GIVEN DATA:
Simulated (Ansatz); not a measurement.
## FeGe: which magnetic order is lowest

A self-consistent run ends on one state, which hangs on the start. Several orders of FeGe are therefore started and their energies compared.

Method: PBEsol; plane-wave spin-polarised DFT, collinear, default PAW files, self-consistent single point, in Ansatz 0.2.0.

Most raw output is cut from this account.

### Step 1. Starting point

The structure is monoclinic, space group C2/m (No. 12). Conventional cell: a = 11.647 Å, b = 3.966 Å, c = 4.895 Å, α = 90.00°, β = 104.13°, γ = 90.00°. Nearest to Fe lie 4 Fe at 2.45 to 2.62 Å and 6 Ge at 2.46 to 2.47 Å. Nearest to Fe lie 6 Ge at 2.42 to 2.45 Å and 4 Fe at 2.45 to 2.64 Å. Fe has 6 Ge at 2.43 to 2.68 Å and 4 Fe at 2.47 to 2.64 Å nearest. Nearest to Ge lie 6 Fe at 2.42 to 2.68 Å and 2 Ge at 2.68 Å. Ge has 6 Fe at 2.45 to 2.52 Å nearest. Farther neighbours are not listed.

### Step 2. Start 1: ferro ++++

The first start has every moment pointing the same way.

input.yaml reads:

ACTIVITY: Take the lines from the first line of the records through the line holding "### Step 1. Starting point", both included, and please reproduce them exactly with nothing added.

ANSWER SECTION:
Simulated (Ansatz); not a measurement.
## FeGe: which magnetic order is lowest

A self-consistent run ends on one state, which hangs on the start. Several orders of FeGe are therefore started and their energies compared.

Method: PBEsol; plane-wave spin-polarised DFT, collinear, default PAW files, self-consistent single point, in Ansatz 0.2.0.

Most raw output is cut from this account.

### Step 1. Starting point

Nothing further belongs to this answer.